# Information:
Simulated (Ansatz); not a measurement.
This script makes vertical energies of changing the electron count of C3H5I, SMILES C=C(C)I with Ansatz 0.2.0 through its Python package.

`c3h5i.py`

# Brief:
Nothing in the records may be left out; copy them all exactly.

# Your solution:
Simulated (Ansatz); not a measurement.
This script makes vertical energies of changing the electron count of C3H5I, SMILES C=C(C)I with Ansatz 0.2.0 through its Python package.

`c3h5i.py`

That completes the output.